Source material:
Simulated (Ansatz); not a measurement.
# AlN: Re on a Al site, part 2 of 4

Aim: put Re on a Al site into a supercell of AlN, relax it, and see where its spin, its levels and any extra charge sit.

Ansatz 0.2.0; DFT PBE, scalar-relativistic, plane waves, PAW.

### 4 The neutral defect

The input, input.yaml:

Action item:
Using the listing above, reproduce each line without omission.

Solution:
Simulated (Ansatz); not a measurement.
# AlN: Re on a Al site, part 2 of 4

Aim: put Re on a Al site into a supercell of AlN, relax it, and see where its spin, its levels and any extra charge sit.

Ansatz 0.2.0; DFT PBE, scalar-relativistic, plane waves, PAW.

### 4 The neutral defect

The input, input.yaml:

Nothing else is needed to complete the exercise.